Task item
Transcribe the records in full, keeping every character as it is.

--- START ---

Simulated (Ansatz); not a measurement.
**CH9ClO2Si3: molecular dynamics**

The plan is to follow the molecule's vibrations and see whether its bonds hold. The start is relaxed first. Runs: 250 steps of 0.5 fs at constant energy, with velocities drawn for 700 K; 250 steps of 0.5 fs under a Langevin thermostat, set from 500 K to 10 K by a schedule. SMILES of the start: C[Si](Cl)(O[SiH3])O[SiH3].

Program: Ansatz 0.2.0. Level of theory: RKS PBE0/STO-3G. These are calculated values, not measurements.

--- END ---

Exercise result
Simulated (Ansatz); not a measurement.
**CH9ClO2Si3: molecular dynamics**

The plan is to follow the molecule's vibrations and see whether its bonds hold. The start is relaxed first. Runs: 250 steps of 0.5 fs at constant energy, with velocities drawn for 700 K; 250 steps of 0.5 fs under a Langevin thermostat, set from 500 K to 10 K by a schedule. SMILES of the start: C[Si](Cl)(O[SiH3])O[SiH3].

Program: Ansatz 0.2.0. Level of theory: RKS PBE0/STO-3G. These are calculated values, not measurements.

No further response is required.